→ **WORK TASK**
Of the entries below, return only those lines from the line with "spin, ferromagnetic start" to the line with "0.0, 0.0] μB", exactly, both included.

→ **EXTRACTED MATERIAL**
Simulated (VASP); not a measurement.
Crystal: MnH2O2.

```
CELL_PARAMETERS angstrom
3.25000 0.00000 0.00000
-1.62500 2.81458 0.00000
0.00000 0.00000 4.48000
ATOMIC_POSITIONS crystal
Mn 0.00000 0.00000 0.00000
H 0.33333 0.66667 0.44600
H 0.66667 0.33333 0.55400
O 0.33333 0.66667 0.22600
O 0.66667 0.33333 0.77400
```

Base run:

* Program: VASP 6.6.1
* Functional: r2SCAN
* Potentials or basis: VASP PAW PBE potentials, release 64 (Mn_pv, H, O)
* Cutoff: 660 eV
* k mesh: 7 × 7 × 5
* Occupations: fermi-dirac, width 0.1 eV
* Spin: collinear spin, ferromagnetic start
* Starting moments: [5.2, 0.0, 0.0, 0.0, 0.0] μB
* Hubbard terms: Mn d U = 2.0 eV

→ **YOUR RESPONSE**
* Spin: collinear spin, ferromagnetic start
* Starting moments: [5.2, 0.0, 0.0, 0.0, 0.0] μB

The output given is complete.